########################################

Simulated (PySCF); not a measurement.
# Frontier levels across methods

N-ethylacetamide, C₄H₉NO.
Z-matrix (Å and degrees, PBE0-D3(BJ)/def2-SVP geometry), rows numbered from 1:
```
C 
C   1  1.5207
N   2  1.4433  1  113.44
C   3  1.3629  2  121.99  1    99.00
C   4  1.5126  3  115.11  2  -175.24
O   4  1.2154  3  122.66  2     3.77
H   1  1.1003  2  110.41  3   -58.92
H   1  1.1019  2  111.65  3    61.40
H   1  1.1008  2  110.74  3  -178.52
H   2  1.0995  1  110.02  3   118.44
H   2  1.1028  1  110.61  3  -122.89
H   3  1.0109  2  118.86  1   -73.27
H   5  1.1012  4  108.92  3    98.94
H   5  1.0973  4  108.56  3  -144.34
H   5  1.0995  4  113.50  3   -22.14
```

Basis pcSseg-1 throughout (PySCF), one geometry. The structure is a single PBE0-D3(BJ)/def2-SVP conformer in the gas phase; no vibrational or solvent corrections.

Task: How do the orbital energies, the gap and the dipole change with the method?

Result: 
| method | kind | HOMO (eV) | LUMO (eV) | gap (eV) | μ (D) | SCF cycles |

########################################

Brief - All of the data above should be reproduced exactly.

Task answer -
Simulated (PySCF); not a measurement.
# Frontier levels across methods

N-ethylacetamide, C₄H₉NO.
Z-matrix (Å and degrees, PBE0-D3(BJ)/def2-SVP geometry), rows numbered from 1:
```
C 
C   1  1.5207
N   2  1.4433  1  113.44
C   3  1.3629  2  121.99  1    99.00
C   4  1.5126  3  115.11  2  -175.24
O   4  1.2154  3  122.66  2     3.77
H   1  1.1003  2  110.41  3   -58.92
H   1  1.1019  2  111.65  3    61.40
H   1  1.1008  2  110.74  3  -178.52
H   2  1.0995  1  110.02  3   118.44
H   2  1.1028  1  110.61  3  -122.89
H   3  1.0109  2  118.86  1   -73.27
H   5  1.1012  4  108.92  3    98.94
H   5  1.0973  4  108.56  3  -144.34
H   5  1.0995  4  113.50  3   -22.14
```

Basis pcSseg-1 throughout (PySCF), one geometry. The structure is a single PBE0-D3(BJ)/def2-SVP conformer in the gas phase; no vibrational or solvent corrections.

Task: How do the orbital energies, the gap and the dipole change with the method?

Result: 
| method | kind | HOMO (eV) | LUMO (eV) | gap (eV) | μ (D) | SCF cycles |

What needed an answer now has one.